→ Material provided
○ ○ ○ ○

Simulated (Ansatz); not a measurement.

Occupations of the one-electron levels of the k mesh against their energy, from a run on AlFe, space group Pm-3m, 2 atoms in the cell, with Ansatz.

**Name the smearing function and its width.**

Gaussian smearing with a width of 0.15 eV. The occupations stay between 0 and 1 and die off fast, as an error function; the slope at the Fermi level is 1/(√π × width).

○ ○ ○ ○

→ Exercise
Give back exactly what runs from the first line of the listing above to the line that contains "and its width.**", keeping both end lines.

→ Task response
Simulated (Ansatz); not a measurement.

Occupations of the one-electron levels of the k mesh against their energy, from a run on AlFe, space group Pm-3m, 2 atoms in the cell, with Ansatz.

**Name the smearing function and its width.**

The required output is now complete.